☆ ☆ ☆
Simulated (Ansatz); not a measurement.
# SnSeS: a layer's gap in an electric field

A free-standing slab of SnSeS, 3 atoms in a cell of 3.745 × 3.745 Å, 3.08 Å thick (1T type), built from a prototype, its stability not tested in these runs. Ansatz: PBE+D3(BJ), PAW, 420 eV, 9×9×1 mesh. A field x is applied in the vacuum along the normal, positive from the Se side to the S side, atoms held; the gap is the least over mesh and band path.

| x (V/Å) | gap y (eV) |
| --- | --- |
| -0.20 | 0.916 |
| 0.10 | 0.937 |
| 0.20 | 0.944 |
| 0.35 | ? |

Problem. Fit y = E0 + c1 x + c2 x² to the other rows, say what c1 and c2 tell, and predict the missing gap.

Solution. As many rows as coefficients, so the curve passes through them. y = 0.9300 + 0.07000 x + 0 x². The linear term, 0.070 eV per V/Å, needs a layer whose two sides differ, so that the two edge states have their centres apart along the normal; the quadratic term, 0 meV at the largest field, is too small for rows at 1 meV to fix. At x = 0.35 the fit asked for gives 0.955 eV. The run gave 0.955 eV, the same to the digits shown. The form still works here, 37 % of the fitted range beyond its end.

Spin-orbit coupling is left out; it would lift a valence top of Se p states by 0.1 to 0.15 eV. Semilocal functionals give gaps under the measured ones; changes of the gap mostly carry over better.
☆ ☆ ☆

--- WORK REQUEST ---
Please print out every record exactly as it is written.

--- YOUR RESPONSE ---
Simulated (Ansatz); not a measurement.
# SnSeS: a layer's gap in an electric field

A free-standing slab of SnSeS, 3 atoms in a cell of 3.745 × 3.745 Å, 3.08 Å thick (1T type), built from a prototype, its stability not tested in these runs. Ansatz: PBE+D3(BJ), PAW, 420 eV, 9×9×1 mesh. A field x is applied in the vacuum along the normal, positive from the Se side to the S side, atoms held; the gap is the least over mesh and band path.

| x (V/Å) | gap y (eV) |
| --- | --- |
| -0.20 | 0.916 |
| 0.10 | 0.937 |
| 0.20 | 0.944 |
| 0.35 | ? |

Problem. Fit y = E0 + c1 x + c2 x² to the other rows, say what c1 and c2 tell, and predict the missing gap.

Solution. As many rows as coefficients, so the curve passes through them. y = 0.9300 + 0.07000 x + 0 x². The linear term, 0.070 eV per V/Å, needs a layer whose two sides differ, so that the two edge states have their centres apart along the normal; the quadratic term, 0 meV at the largest field, is too small for rows at 1 meV to fix. At x = 0.35 the fit asked for gives 0.955 eV. The run gave 0.955 eV, the same to the digits shown. The form still works here, 37 % of the fitted range beyond its end.

Spin-orbit coupling is left out; it would lift a valence top of Se p states by 0.1 to 0.15 eV. Semilocal functionals give gaps under the measured ones; changes of the gap mostly carry over better.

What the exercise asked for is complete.